**Work instruction:**
Nothing in the listing should differ in your copy; retype it all exactly.

::: Dataset extract

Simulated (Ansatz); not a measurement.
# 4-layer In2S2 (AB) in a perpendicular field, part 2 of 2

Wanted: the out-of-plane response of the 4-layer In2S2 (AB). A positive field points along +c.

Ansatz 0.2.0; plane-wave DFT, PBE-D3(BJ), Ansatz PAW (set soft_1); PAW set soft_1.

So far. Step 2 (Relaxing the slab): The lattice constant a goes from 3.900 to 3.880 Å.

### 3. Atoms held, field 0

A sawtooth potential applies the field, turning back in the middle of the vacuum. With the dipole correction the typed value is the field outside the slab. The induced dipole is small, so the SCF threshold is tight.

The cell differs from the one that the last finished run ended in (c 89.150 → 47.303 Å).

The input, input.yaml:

::::::

**Problem solution:**
Simulated (Ansatz); not a measurement.
# 4-layer In2S2 (AB) in a perpendicular field, part 2 of 2

Wanted: the out-of-plane response of the 4-layer In2S2 (AB). A positive field points along +c.

Ansatz 0.2.0; plane-wave DFT, PBE-D3(BJ), Ansatz PAW (set soft_1); PAW set soft_1.

So far. Step 2 (Relaxing the slab): The lattice constant a goes from 3.900 to 3.880 Å.

### 3. Atoms held, field 0

A sawtooth potential applies the field, turning back in the middle of the vacuum. With the dipole correction the typed value is the field outside the slab. The induced dipole is small, so the SCF threshold is tight.

The cell differs from the one that the last finished run ended in (c 89.150 → 47.303 Å).

The input, input.yaml:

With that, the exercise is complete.